### Exercise
Please repeat only the stretch of records running from the first line through the line that contains "Over the range".

++++++
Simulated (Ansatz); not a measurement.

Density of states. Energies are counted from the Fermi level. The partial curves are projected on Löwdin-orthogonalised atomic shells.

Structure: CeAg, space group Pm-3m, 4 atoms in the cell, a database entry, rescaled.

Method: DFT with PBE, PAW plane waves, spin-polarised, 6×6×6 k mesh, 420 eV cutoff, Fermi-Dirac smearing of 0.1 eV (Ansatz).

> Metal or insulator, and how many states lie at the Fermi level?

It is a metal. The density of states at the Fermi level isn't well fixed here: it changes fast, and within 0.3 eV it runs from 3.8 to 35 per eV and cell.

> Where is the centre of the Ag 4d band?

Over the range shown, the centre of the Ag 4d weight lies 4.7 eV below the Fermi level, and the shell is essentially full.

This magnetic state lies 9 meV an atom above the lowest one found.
++++++

### Task result
Simulated (Ansatz); not a measurement.

Density of states. Energies are counted from the Fermi level. The partial curves are projected on Löwdin-orthogonalised atomic shells.

Structure: CeAg, space group Pm-3m, 4 atoms in the cell, a database entry, rescaled.

Method: DFT with PBE, PAW plane waves, spin-polarised, 6×6×6 k mesh, 420 eV cutoff, Fermi-Dirac smearing of 0.1 eV (Ansatz).

> Metal or insulator, and how many states lie at the Fermi level?

It is a metal. The density of states at the Fermi level isn't well fixed here: it changes fast, and within 0.3 eV it runs from 3.8 to 35 per eV and cell.

> Where is the centre of the Ag 4d band?

Over the range shown, the centre of the Ag 4d weight lies 4.7 eV below the Fermi level, and the shell is essentially full.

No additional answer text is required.